DATA LISTING:
--

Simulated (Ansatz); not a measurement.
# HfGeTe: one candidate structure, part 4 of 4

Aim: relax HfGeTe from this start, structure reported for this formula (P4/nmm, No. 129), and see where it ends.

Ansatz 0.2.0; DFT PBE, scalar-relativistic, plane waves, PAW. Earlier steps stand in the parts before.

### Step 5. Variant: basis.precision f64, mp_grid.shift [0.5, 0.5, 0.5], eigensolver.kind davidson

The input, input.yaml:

--

Only the lines above, from the first through the one holding "### Step 5.", are to be output, and they must be copied exactly.

Simulated (Ansatz); not a measurement.
# HfGeTe: one candidate structure, part 4 of 4

Aim: relax HfGeTe from this start, structure reported for this formula (P4/nmm, No. 129), and see where it ends.

Ansatz 0.2.0; DFT PBE, scalar-relativistic, plane waves, PAW. Earlier steps stand in the parts before.

### Step 5. Variant: basis.precision f64, mp_grid.shift [0.5, 0.5, 0.5], eigensolver.kind davidson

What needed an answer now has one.